→ **EXERCISE**: Every entry must be duplicated precisely as written.

───

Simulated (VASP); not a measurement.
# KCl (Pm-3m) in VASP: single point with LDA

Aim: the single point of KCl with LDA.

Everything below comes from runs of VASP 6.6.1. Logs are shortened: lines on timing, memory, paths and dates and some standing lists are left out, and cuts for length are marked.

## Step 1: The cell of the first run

───

→ **RESPONSE AREA**:
Simulated (VASP); not a measurement.
# KCl (Pm-3m) in VASP: single point with LDA

Aim: the single point of KCl with LDA.

Everything below comes from runs of VASP 6.6.1. Logs are shortened: lines on timing, memory, paths and dates and some standing lists are left out, and cuts for length are marked.

## Step 1: The cell of the first run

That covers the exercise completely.